DATASET RECORDS below:

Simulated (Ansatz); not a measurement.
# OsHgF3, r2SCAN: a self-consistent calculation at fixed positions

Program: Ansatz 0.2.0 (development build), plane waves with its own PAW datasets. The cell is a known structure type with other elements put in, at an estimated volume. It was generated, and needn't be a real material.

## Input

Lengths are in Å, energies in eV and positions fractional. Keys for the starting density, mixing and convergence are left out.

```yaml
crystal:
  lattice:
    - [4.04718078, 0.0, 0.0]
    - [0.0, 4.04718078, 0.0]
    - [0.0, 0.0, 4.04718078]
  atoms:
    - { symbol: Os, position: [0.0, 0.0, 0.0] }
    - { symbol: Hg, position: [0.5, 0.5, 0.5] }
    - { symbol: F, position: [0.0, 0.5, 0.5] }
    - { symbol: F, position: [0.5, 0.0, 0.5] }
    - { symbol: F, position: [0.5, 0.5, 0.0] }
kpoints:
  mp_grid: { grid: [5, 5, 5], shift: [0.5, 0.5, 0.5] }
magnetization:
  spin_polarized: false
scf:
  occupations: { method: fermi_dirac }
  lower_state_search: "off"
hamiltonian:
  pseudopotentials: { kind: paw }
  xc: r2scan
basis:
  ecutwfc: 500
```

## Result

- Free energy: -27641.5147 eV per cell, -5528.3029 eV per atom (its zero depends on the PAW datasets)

End of DATASET RECORDS.

**WORK INSTRUCTION**. Transcribe the material exactly, stopping after the "# OsHgF3, r2SCAN: a" line.

**EXERCISE RESULT**.
Simulated (Ansatz); not a measurement.
# OsHgF3, r2SCAN: a self-consistent calculation at fixed positions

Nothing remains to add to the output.